#### ASSIGNED TASK:
What is needed here is an exact copy of all the entries below.

#### DATASET:
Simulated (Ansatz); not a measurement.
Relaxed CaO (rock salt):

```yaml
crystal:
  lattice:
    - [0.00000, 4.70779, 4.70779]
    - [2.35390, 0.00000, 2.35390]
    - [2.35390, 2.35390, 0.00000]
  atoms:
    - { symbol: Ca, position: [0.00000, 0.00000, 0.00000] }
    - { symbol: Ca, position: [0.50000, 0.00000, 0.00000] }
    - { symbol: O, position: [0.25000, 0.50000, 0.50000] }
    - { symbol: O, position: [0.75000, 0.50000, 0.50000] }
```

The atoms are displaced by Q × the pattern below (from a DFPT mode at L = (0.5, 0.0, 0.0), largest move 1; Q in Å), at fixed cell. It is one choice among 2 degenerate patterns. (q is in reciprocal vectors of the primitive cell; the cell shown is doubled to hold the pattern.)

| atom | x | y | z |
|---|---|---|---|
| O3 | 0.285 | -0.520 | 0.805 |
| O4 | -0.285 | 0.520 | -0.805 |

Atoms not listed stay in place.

#### ANSWER AREA:
Simulated (Ansatz); not a measurement.
Relaxed CaO (rock salt):

```yaml
crystal:
  lattice:
    - [0.00000, 4.70779, 4.70779]
    - [2.35390, 0.00000, 2.35390]
    - [2.35390, 2.35390, 0.00000]
  atoms:
    - { symbol: Ca, position: [0.00000, 0.00000, 0.00000] }
    - { symbol: Ca, position: [0.50000, 0.00000, 0.00000] }
    - { symbol: O, position: [0.25000, 0.50000, 0.50000] }
    - { symbol: O, position: [0.75000, 0.50000, 0.50000] }
```

The atoms are displaced by Q × the pattern below (from a DFPT mode at L = (0.5, 0.0, 0.0), largest move 1; Q in Å), at fixed cell. It is one choice among 2 degenerate patterns. (q is in reciprocal vectors of the primitive cell; the cell shown is doubled to hold the pattern.)

| atom | x | y | z |
|---|---|---|---|
| O3 | 0.285 | -0.520 | 0.805 |
| O4 | -0.285 | 0.520 | -0.805 |

Atoms not listed stay in place.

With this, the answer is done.